···

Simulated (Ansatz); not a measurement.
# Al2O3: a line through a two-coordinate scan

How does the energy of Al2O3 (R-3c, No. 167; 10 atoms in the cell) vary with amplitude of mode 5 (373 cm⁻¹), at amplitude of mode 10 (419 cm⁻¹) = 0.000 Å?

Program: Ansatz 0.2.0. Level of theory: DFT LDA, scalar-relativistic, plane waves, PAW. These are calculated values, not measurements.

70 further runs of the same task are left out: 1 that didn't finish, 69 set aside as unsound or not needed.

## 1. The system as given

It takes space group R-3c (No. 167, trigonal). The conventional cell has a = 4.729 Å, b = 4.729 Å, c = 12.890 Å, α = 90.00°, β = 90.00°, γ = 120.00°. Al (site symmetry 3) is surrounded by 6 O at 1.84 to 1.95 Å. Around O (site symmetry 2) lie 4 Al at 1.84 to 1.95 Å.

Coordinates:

···

* [Assigned task]
Every line above from the line with "70 further runs" to the line with "It takes space", both included, must be reproduced exactly, and no other line may appear.

* [Written answer]
70 further runs of the same task are left out: 1 that didn't finish, 69 set aside as unsound or not needed.

## 1. The system as given

It takes space group R-3c (No. 167, trigonal). The conventional cell has a = 4.729 Å, b = 4.729 Å, c = 12.890 Å, α = 90.00°, β = 90.00°, γ = 120.00°. Al (site symmetry 3) is surrounded by 6 O at 1.84 to 1.95 Å. Around O (site symmetry 2) lie 4 Al at 1.84 to 1.95 Å.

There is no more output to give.